**PROVIDED DATA**
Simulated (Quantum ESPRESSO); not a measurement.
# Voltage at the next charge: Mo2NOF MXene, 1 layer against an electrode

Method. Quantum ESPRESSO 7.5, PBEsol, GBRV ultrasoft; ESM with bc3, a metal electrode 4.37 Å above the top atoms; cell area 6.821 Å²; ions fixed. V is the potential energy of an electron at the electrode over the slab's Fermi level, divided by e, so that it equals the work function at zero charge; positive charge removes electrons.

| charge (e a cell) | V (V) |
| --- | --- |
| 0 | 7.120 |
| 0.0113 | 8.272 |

**WORK TASK**
Repeat the whole listing above, word for word.

**WORKED SOLUTION**
Simulated (Quantum ESPRESSO); not a measurement.
# Voltage at the next charge: Mo2NOF MXene, 1 layer against an electrode

Method. Quantum ESPRESSO 7.5, PBEsol, GBRV ultrasoft; ESM with bc3, a metal electrode 4.37 Å above the top atoms; cell area 6.821 Å²; ions fixed. V is the potential energy of an electron at the electrode over the slab's Fermi level, divided by e, so that it equals the work function at zero charge; positive charge removes electrons.

| charge (e a cell) | V (V) |
| --- | --- |
| 0 | 7.120 |
| 0.0113 | 8.272 |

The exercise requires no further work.